• • • • •

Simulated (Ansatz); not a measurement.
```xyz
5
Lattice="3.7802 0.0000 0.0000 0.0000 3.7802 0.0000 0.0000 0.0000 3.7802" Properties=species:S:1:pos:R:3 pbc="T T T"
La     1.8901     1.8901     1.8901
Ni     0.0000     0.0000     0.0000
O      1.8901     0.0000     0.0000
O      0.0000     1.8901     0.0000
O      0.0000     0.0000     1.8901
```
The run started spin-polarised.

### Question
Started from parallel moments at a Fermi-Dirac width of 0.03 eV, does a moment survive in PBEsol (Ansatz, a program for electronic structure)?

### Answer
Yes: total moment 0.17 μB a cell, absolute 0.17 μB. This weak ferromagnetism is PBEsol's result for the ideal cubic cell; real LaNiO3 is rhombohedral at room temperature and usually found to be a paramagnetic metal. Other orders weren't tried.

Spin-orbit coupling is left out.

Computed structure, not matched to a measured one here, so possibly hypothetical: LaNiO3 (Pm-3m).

• • • • •

* [Requirement]
Reproduce, word for word and in full, only the lines above that start at the line with "### Question" and run through the line with "Spin-orbit coupling is left out.", both ends included.

* [Answer space]
### Question
Started from parallel moments at a Fermi-Dirac width of 0.03 eV, does a moment survive in PBEsol (Ansatz, a program for electronic structure)?

### Answer
Yes: total moment 0.17 μB a cell, absolute 0.17 μB. This weak ferromagnetism is PBEsol's result for the ideal cubic cell; real LaNiO3 is rhombohedral at room temperature and usually found to be a paramagnetic metal. Other orders weren't tried.

Spin-orbit coupling is left out.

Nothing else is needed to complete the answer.